Data supplied:
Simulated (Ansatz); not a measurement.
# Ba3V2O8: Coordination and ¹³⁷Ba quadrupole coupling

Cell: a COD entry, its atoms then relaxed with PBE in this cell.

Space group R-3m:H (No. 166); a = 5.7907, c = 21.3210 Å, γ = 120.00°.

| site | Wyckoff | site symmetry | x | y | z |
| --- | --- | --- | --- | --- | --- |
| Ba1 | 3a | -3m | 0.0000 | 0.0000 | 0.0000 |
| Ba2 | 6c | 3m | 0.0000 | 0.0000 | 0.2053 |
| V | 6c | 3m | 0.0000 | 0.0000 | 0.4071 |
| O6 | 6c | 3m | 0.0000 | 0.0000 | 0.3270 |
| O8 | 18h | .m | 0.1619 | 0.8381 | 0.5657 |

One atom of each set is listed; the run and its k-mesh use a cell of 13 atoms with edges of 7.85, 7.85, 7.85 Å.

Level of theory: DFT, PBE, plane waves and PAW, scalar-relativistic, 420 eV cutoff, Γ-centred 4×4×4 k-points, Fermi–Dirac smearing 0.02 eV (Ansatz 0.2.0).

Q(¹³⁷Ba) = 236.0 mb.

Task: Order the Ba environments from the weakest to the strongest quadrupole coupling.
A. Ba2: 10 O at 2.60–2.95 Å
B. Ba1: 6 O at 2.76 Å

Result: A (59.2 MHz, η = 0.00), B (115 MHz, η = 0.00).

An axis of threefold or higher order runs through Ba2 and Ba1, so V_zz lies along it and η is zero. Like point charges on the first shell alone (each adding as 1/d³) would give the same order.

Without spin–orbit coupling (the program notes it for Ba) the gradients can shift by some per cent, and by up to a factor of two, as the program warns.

Action item: From the material above, retype precisely the lines between the line holding "0.0000 | 0.0000 | 0.0000 |" and the line holding "An axis of threefold", inclusive, and nothing beyond them.

Expected answer:
| Ba1 | 3a | -3m | 0.0000 | 0.0000 | 0.0000 |
| Ba2 | 6c | 3m | 0.0000 | 0.0000 | 0.2053 |
| V | 6c | 3m | 0.0000 | 0.0000 | 0.4071 |
| O6 | 6c | 3m | 0.0000 | 0.0000 | 0.3270 |
| O8 | 18h | .m | 0.1619 | 0.8381 | 0.5657 |

One atom of each set is listed; the run and its k-mesh use a cell of 13 atoms with edges of 7.85, 7.85, 7.85 Å.

Level of theory: DFT, PBE, plane waves and PAW, scalar-relativistic, 420 eV cutoff, Γ-centred 4×4×4 k-points, Fermi–Dirac smearing 0.02 eV (Ansatz 0.2.0).

Q(¹³⁷Ba) = 236.0 mb.

Task: Order the Ba environments from the weakest to the strongest quadrupole coupling.
A. Ba2: 10 O at 2.60–2.95 Å
B. Ba1: 6 O at 2.76 Å

Result: A (59.2 MHz, η = 0.00), B (115 MHz, η = 0.00).

An axis of threefold or higher order runs through Ba2 and Ba1, so V_zz lies along it and η is zero. Like point charges on the first shell alone (each adding as 1/d³) would give the same order.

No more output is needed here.